• [Activity] Nothing beyond the line containing "Level of theory: Ansatz" should be printed; print each line exactly from the first line of the listing below through it.

START Study material

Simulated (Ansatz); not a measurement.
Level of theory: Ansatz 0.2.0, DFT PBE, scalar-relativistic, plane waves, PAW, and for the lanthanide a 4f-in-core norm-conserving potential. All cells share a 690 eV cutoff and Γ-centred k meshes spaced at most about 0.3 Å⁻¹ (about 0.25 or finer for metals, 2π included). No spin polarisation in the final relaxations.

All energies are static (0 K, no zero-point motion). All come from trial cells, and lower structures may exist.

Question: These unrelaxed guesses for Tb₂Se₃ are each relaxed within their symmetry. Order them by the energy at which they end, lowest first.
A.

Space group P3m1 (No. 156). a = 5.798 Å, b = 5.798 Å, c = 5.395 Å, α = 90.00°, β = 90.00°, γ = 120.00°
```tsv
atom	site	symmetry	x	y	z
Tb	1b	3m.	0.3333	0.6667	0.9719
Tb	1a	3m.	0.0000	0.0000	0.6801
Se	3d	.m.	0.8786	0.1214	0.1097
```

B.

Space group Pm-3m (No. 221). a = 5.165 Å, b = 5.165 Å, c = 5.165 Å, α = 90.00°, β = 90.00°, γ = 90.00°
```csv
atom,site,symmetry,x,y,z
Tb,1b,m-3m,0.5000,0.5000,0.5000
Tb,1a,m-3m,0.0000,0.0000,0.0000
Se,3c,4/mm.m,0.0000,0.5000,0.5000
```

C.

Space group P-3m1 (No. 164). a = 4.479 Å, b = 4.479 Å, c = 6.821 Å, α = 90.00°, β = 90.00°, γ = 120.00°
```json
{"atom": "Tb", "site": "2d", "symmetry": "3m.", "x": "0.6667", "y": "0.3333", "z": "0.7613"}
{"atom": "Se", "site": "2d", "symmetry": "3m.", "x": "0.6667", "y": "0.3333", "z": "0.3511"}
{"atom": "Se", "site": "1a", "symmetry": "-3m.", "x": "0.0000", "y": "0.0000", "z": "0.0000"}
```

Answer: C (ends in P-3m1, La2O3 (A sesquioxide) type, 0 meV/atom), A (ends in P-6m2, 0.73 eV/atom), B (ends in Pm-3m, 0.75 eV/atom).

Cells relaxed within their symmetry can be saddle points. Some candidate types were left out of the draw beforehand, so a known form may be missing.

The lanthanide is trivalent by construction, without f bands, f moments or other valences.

END Study material

• [Written reply]
Simulated (Ansatz); not a measurement.
Level of theory: Ansatz 0.2.0, DFT PBE, scalar-relativistic, plane waves, PAW, and for the lanthanide a 4f-in-core norm-conserving potential. All cells share a 690 eV cutoff and Γ-centred k meshes spaced at most about 0.3 Å⁻¹ (about 0.25 or finer for metals, 2π included). No spin polarisation in the final relaxations.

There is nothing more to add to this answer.